**Work task:** Copy the data as given. No line may be skipped.

**Data listing:**
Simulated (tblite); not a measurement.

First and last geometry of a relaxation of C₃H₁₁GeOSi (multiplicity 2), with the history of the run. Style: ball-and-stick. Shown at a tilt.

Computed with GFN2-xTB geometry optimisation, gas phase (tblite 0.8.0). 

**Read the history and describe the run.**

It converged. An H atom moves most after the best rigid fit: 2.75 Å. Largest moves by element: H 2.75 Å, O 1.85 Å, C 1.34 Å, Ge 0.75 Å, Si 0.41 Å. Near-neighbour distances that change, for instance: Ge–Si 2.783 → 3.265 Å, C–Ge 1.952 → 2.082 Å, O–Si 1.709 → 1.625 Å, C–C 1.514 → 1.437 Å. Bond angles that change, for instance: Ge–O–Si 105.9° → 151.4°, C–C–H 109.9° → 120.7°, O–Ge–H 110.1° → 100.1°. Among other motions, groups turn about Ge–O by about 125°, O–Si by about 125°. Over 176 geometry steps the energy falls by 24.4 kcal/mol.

**Task output:**
Simulated (tblite); not a measurement.

First and last geometry of a relaxation of C₃H₁₁GeOSi (multiplicity 2), with the history of the run. Style: ball-and-stick. Shown at a tilt.

Computed with GFN2-xTB geometry optimisation, gas phase (tblite 0.8.0). 

**Read the history and describe the run.**

It converged. An H atom moves most after the best rigid fit: 2.75 Å. Largest moves by element: H 2.75 Å, O 1.85 Å, C 1.34 Å, Ge 0.75 Å, Si 0.41 Å. Near-neighbour distances that change, for instance: Ge–Si 2.783 → 3.265 Å, C–Ge 1.952 → 2.082 Å, O–Si 1.709 → 1.625 Å, C–C 1.514 → 1.437 Å. Bond angles that change, for instance: Ge–O–Si 105.9° → 151.4°, C–C–H 109.9° → 120.7°, O–Ge–H 110.1° → 100.1°. Among other motions, groups turn about Ge–O by about 125°, O–Si by about 125°. Over 176 geometry steps the energy falls by 24.4 kcal/mol.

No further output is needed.